Records shown:
**********

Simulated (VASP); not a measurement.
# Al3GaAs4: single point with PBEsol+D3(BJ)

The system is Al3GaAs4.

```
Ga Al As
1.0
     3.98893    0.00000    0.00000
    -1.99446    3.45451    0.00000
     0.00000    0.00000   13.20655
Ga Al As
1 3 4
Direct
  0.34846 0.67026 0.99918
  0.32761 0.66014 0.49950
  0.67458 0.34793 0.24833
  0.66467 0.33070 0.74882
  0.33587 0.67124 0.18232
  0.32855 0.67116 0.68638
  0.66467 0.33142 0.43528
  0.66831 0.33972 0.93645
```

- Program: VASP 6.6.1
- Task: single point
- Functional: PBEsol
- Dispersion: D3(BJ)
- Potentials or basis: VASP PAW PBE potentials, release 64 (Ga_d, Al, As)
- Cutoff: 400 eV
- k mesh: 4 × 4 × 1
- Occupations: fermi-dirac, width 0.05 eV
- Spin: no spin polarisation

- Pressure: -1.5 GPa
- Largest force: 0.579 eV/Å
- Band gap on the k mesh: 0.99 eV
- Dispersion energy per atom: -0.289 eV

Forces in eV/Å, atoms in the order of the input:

**********

Begin with the first line of the listing and copy exactly through the line that contains "- Spin: no spin polarisation", please, keeping both ends and leaving out everything after.

Response:
Simulated (VASP); not a measurement.
# Al3GaAs4: single point with PBEsol+D3(BJ)

The system is Al3GaAs4.

```
Ga Al As
1.0
     3.98893    0.00000    0.00000
    -1.99446    3.45451    0.00000
     0.00000    0.00000   13.20655
Ga Al As
1 3 4
Direct
  0.34846 0.67026 0.99918
  0.32761 0.66014 0.49950
  0.67458 0.34793 0.24833
  0.66467 0.33070 0.74882
  0.33587 0.67124 0.18232
  0.32855 0.67116 0.68638
  0.66467 0.33142 0.43528
  0.66831 0.33972 0.93645
```

- Program: VASP 6.6.1
- Task: single point
- Functional: PBEsol
- Dispersion: D3(BJ)
- Potentials or basis: VASP PAW PBE potentials, release 64 (Ga_d, Al, As)
- Cutoff: 400 eV
- k mesh: 4 × 4 × 1
- Occupations: fermi-dirac, width 0.05 eV
- Spin: no spin polarisation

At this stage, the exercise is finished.